> Data provided:
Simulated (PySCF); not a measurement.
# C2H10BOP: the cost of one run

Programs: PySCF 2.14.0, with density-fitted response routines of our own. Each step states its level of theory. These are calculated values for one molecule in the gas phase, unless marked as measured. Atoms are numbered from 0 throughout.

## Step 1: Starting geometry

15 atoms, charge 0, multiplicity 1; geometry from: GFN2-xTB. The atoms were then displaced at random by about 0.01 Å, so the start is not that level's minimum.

> Work instruction: Print each entry precisely. Include every line.

> Worked solution:
Simulated (PySCF); not a measurement.
# C2H10BOP: the cost of one run

Programs: PySCF 2.14.0, with density-fitted response routines of our own. Each step states its level of theory. These are calculated values for one molecule in the gas phase, unless marked as measured. Atoms are numbered from 0 throughout.

## Step 1: Starting geometry

15 atoms, charge 0, multiplicity 1; geometry from: GFN2-xTB. The atoms were then displaced at random by about 0.01 Å, so the start is not that level's minimum.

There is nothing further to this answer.